The first line of the entries below, the line containing "### Step 1. The cell of the first run", and every line between them should be repeated exactly, and nothing else.

↓

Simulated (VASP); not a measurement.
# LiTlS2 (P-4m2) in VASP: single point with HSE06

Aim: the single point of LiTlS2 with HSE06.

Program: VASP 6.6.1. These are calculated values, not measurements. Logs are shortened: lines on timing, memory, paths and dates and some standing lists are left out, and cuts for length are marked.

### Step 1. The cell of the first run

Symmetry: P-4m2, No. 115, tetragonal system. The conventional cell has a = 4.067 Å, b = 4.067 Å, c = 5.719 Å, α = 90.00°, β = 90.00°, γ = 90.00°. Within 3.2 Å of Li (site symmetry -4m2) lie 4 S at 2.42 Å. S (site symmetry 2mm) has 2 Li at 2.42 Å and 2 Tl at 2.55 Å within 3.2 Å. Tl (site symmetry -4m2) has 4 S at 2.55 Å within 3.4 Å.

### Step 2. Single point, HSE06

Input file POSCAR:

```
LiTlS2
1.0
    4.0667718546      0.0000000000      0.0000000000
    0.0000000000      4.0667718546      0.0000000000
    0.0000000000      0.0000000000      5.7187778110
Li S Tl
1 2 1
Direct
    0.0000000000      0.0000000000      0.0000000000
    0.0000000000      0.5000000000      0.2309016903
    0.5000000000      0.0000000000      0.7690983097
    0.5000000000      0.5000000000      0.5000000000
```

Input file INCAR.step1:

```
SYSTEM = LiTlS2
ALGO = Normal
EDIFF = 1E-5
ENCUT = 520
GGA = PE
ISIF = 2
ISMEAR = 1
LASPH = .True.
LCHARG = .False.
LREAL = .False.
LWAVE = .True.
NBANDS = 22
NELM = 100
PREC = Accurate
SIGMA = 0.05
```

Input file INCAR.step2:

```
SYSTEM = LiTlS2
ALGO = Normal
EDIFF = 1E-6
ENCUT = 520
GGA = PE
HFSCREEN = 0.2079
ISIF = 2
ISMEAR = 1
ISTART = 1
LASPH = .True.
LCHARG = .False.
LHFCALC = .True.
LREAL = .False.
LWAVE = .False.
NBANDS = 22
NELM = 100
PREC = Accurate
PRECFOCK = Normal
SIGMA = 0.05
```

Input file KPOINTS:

↑

__Answer area__:
Simulated (VASP); not a measurement.
# LiTlS2 (P-4m2) in VASP: single point with HSE06

Aim: the single point of LiTlS2 with HSE06.

Program: VASP 6.6.1. These are calculated values, not measurements. Logs are shortened: lines on timing, memory, paths and dates and some standing lists are left out, and cuts for length are marked.

### Step 1. The cell of the first run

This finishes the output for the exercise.